## Work order
Print, exactly as written, every line from the first line of the records below through the line containing "VASP ran on this input.", and nothing further.

## Stored data
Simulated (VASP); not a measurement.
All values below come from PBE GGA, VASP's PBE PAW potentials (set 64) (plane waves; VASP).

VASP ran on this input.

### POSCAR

## Exercise result
Simulated (VASP); not a measurement.
All values below come from PBE GGA, VASP's PBE PAW potentials (set 64) (plane waves; VASP).

VASP ran on this input.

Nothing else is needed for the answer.